## ASSIGNED TASK
Please give back word for word the lines below, from the first one through the one with "Solution. y = 0.002".

_ _ _ _ _

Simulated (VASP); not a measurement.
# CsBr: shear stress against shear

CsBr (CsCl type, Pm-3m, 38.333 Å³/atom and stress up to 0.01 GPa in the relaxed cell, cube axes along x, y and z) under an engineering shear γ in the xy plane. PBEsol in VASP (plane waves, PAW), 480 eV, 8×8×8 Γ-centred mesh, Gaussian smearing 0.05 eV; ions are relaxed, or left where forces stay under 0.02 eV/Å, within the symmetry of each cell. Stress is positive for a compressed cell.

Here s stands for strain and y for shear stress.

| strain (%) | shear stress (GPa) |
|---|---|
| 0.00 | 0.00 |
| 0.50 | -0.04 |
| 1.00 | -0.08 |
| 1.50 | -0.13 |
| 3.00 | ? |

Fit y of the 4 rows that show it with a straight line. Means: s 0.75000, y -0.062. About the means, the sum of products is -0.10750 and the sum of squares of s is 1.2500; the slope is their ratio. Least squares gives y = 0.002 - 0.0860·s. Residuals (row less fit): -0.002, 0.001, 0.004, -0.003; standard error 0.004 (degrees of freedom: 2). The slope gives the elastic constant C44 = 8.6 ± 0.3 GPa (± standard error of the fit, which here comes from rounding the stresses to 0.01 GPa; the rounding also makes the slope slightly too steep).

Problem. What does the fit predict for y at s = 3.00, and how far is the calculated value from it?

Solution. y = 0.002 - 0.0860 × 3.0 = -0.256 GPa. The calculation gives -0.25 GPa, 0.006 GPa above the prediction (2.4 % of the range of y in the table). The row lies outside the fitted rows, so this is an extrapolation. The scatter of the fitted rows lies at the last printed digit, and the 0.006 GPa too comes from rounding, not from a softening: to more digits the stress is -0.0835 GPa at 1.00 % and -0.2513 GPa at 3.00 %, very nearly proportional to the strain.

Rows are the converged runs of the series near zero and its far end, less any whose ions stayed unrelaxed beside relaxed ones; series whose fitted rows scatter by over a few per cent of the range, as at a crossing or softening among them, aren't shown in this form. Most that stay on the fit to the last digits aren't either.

_ _ _ _ _

## PROBLEM SOLUTION
Simulated (VASP); not a measurement.
# CsBr: shear stress against shear

CsBr (CsCl type, Pm-3m, 38.333 Å³/atom and stress up to 0.01 GPa in the relaxed cell, cube axes along x, y and z) under an engineering shear γ in the xy plane. PBEsol in VASP (plane waves, PAW), 480 eV, 8×8×8 Γ-centred mesh, Gaussian smearing 0.05 eV; ions are relaxed, or left where forces stay under 0.02 eV/Å, within the symmetry of each cell. Stress is positive for a compressed cell.

Here s stands for strain and y for shear stress.

| strain (%) | shear stress (GPa) |
|---|---|
| 0.00 | 0.00 |
| 0.50 | -0.04 |
| 1.00 | -0.08 |
| 1.50 | -0.13 |
| 3.00 | ? |

Fit y of the 4 rows that show it with a straight line. Means: s 0.75000, y -0.062. About the means, the sum of products is -0.10750 and the sum of squares of s is 1.2500; the slope is their ratio. Least squares gives y = 0.002 - 0.0860·s. Residuals (row less fit): -0.002, 0.001, 0.004, -0.003; standard error 0.004 (degrees of freedom: 2). The slope gives the elastic constant C44 = 8.6 ± 0.3 GPa (± standard error of the fit, which here comes from rounding the stresses to 0.01 GPa; the rounding also makes the slope slightly too steep).

Problem. What does the fit predict for y at s = 3.00, and how far is the calculated value from it?

Solution. y = 0.002 - 0.0860 × 3.0 = -0.256 GPa. The calculation gives -0.25 GPa, 0.006 GPa above the prediction (2.4 % of the range of y in the table). The row lies outside the fitted rows, so this is an extrapolation. The scatter of the fitted rows lies at the last printed digit, and the 0.006 GPa too comes from rounding, not from a softening: to more digits the stress is -0.0835 GPa at 1.00 % and -0.2513 GPa at 3.00 %, very nearly proportional to the strain.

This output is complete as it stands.